> [Recorded data]:
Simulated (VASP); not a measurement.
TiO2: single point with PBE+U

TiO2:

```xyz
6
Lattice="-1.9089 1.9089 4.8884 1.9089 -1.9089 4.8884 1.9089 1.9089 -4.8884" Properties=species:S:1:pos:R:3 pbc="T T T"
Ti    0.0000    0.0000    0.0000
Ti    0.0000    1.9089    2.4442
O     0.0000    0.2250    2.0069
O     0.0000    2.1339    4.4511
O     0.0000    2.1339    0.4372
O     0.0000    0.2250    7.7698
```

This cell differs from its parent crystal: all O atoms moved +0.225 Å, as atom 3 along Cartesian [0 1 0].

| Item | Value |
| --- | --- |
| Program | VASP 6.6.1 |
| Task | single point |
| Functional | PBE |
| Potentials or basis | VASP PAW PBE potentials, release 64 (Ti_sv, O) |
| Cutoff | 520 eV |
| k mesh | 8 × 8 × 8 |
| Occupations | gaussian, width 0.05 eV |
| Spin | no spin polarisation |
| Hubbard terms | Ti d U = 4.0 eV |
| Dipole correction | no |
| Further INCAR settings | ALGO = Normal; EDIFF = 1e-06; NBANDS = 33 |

> [Action item]:
All entries given above are to be printed again exactly.

> [Exercise answer]:
Simulated (VASP); not a measurement.
TiO2: single point with PBE+U

TiO2:

```xyz
6
Lattice="-1.9089 1.9089 4.8884 1.9089 -1.9089 4.8884 1.9089 1.9089 -4.8884" Properties=species:S:1:pos:R:3 pbc="T T T"
Ti    0.0000    0.0000    0.0000
Ti    0.0000    1.9089    2.4442
O     0.0000    0.2250    2.0069
O     0.0000    2.1339    4.4511
O     0.0000    2.1339    0.4372
O     0.0000    0.2250    7.7698
```

This cell differs from its parent crystal: all O atoms moved +0.225 Å, as atom 3 along Cartesian [0 1 0].

| Item | Value |
| --- | --- |
| Program | VASP 6.6.1 |
| Task | single point |
| Functional | PBE |
| Potentials or basis | VASP PAW PBE potentials, release 64 (Ti_sv, O) |
| Cutoff | 520 eV |
| k mesh | 8 × 8 × 8 |
| Occupations | gaussian, width 0.05 eV |
| Spin | no spin polarisation |
| Hubbard terms | Ti d U = 4.0 eV |
| Dipole correction | no |
| Further INCAR settings | ALGO = Normal; EDIFF = 1e-06; NBANDS = 33 |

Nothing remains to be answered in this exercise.